### Work order
The records below are to be duplicated exactly as they appear.

(Beginning of Given entries)
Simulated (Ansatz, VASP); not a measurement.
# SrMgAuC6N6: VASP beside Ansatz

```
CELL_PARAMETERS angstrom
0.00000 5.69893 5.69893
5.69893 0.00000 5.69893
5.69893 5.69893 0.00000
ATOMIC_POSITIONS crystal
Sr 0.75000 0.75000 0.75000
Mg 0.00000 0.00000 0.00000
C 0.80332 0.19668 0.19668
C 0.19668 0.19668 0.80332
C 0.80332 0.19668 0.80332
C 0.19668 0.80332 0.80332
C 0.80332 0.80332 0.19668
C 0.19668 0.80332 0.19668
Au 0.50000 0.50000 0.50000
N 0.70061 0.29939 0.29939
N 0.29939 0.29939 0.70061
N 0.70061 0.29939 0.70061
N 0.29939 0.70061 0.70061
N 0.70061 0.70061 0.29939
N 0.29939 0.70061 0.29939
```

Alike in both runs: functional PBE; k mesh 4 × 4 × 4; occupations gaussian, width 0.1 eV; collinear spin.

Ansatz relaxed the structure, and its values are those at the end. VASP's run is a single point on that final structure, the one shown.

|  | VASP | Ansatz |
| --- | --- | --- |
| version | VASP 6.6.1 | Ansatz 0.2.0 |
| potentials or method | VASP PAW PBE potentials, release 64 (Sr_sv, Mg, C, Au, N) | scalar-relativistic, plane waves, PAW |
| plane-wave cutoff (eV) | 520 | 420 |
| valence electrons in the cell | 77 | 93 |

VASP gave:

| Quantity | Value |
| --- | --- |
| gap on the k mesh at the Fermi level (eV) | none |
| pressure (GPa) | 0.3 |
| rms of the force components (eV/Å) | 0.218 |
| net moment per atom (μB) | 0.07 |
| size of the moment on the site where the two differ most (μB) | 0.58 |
(End of Given entries)

### Written response
Simulated (Ansatz, VASP); not a measurement.
# SrMgAuC6N6: VASP beside Ansatz

```
CELL_PARAMETERS angstrom
0.00000 5.69893 5.69893
5.69893 0.00000 5.69893
5.69893 5.69893 0.00000
ATOMIC_POSITIONS crystal
Sr 0.75000 0.75000 0.75000
Mg 0.00000 0.00000 0.00000
C 0.80332 0.19668 0.19668
C 0.19668 0.19668 0.80332
C 0.80332 0.19668 0.80332
C 0.19668 0.80332 0.80332
C 0.80332 0.80332 0.19668
C 0.19668 0.80332 0.19668
Au 0.50000 0.50000 0.50000
N 0.70061 0.29939 0.29939
N 0.29939 0.29939 0.70061
N 0.70061 0.29939 0.70061
N 0.29939 0.70061 0.70061
N 0.70061 0.70061 0.29939
N 0.29939 0.70061 0.29939
```

Alike in both runs: functional PBE; k mesh 4 × 4 × 4; occupations gaussian, width 0.1 eV; collinear spin.

Ansatz relaxed the structure, and its values are those at the end. VASP's run is a single point on that final structure, the one shown.

|  | VASP | Ansatz |
| --- | --- | --- |
| version | VASP 6.6.1 | Ansatz 0.2.0 |
| potentials or method | VASP PAW PBE potentials, release 64 (Sr_sv, Mg, C, Au, N) | scalar-relativistic, plane waves, PAW |
| plane-wave cutoff (eV) | 520 | 420 |
| valence electrons in the cell | 77 | 93 |

VASP gave:

| Quantity | Value |
| --- | --- |
| gap on the k mesh at the Fermi level (eV) | none |
| pressure (GPa) | 0.3 |
| rms of the force components (eV/Å) | 0.218 |
| net moment per atom (μB) | 0.07 |
| size of the moment on the site where the two differ most (μB) | 0.58 |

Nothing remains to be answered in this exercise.